#### [Dataset]
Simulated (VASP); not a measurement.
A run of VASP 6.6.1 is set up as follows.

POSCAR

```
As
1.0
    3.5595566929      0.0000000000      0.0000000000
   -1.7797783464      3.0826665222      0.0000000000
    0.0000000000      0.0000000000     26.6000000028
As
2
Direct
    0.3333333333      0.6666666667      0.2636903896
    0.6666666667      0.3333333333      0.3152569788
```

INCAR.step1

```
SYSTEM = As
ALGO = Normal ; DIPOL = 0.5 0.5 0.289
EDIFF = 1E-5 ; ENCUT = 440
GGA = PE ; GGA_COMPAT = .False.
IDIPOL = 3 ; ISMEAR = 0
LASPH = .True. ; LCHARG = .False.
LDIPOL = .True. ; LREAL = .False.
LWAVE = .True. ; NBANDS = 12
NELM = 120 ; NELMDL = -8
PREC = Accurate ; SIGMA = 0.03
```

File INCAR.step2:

#### [Work task]
All of the data needs to be reproduced exactly, with no line missing.

#### [Solution]
Simulated (VASP); not a measurement.
A run of VASP 6.6.1 is set up as follows.

POSCAR

```
As
1.0
    3.5595566929      0.0000000000      0.0000000000
   -1.7797783464      3.0826665222      0.0000000000
    0.0000000000      0.0000000000     26.6000000028
As
2
Direct
    0.3333333333      0.6666666667      0.2636903896
    0.6666666667      0.3333333333      0.3152569788
```

INCAR.step1

```
SYSTEM = As
ALGO = Normal ; DIPOL = 0.5 0.5 0.289
EDIFF = 1E-5 ; ENCUT = 440
GGA = PE ; GGA_COMPAT = .False.
IDIPOL = 3 ; ISMEAR = 0
LASPH = .True. ; LCHARG = .False.
LDIPOL = .True. ; LREAL = .False.
LWAVE = .True. ; NBANDS = 12
NELM = 120 ; NELMDL = -8
PREC = Accurate ; SIGMA = 0.03
```

File INCAR.step2:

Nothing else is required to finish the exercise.